**ASSIGNED TASK:** The whole of the data is to be duplicated precisely.

**DATASET:**
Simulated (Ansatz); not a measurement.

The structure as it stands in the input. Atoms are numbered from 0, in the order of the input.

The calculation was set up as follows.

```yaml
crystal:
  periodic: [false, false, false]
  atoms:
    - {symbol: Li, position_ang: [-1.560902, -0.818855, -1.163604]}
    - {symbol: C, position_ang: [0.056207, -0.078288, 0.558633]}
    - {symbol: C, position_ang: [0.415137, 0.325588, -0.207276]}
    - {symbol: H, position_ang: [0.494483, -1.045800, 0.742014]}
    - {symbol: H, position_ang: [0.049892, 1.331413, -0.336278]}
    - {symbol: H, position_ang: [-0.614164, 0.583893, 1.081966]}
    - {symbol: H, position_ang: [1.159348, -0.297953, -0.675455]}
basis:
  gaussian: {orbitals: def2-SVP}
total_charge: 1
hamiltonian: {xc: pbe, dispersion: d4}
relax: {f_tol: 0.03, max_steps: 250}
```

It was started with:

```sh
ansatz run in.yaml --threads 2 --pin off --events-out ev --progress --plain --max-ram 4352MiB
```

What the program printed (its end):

**ANSWER SECTION:**
Simulated (Ansatz); not a measurement.

The structure as it stands in the input. Atoms are numbered from 0, in the order of the input.

The calculation was set up as follows.

```yaml
crystal:
  periodic: [false, false, false]
  atoms:
    - {symbol: Li, position_ang: [-1.560902, -0.818855, -1.163604]}
    - {symbol: C, position_ang: [0.056207, -0.078288, 0.558633]}
    - {symbol: C, position_ang: [0.415137, 0.325588, -0.207276]}
    - {symbol: H, position_ang: [0.494483, -1.045800, 0.742014]}
    - {symbol: H, position_ang: [0.049892, 1.331413, -0.336278]}
    - {symbol: H, position_ang: [-0.614164, 0.583893, 1.081966]}
    - {symbol: H, position_ang: [1.159348, -0.297953, -0.675455]}
basis:
  gaussian: {orbitals: def2-SVP}
total_charge: 1
hamiltonian: {xc: pbe, dispersion: d4}
relax: {f_tol: 0.03, max_steps: 250}
```

It was started with:

```sh
ansatz run in.yaml --threads 2 --pin off --events-out ev --progress --plain --max-ram 4352MiB
```

What the program printed (its end):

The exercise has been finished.